*Entries shown*.
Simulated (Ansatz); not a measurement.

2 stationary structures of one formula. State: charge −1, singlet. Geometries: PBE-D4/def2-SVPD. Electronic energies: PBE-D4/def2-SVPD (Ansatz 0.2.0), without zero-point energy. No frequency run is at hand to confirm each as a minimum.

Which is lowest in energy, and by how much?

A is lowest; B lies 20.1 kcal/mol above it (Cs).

*Work order*.
Return the material in full, restating each entry word for word.

*Written reply*.
Simulated (Ansatz); not a measurement.

2 stationary structures of one formula. State: charge −1, singlet. Geometries: PBE-D4/def2-SVPD. Electronic energies: PBE-D4/def2-SVPD (Ansatz 0.2.0), without zero-point energy. No frequency run is at hand to confirm each as a minimum.

Which is lowest in energy, and by how much?

A is lowest; B lies 20.1 kcal/mol above it (Cs).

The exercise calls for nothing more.